DATASET ENTRIES –
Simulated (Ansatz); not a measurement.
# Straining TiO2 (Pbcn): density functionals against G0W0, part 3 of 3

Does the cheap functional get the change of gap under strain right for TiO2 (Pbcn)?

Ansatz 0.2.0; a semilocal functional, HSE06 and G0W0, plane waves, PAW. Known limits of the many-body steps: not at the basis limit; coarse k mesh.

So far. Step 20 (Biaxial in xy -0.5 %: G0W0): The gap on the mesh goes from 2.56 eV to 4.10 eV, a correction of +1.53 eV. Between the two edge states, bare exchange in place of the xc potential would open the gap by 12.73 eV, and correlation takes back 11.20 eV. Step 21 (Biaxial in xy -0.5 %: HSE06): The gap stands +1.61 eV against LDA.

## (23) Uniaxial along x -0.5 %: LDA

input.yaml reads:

EXERCISE –
Would you restate exactly the lines of the material above, from its opening line through the line with "Ansatz 0.2.0; a", and output only those?

RESULT –
Simulated (Ansatz); not a measurement.
# Straining TiO2 (Pbcn): density functionals against G0W0, part 3 of 3

Does the cheap functional get the change of gap under strain right for TiO2 (Pbcn)?

Ansatz 0.2.0; a semilocal functional, HSE06 and G0W0, plane waves, PAW. Known limits of the many-body steps: not at the basis limit; coarse k mesh.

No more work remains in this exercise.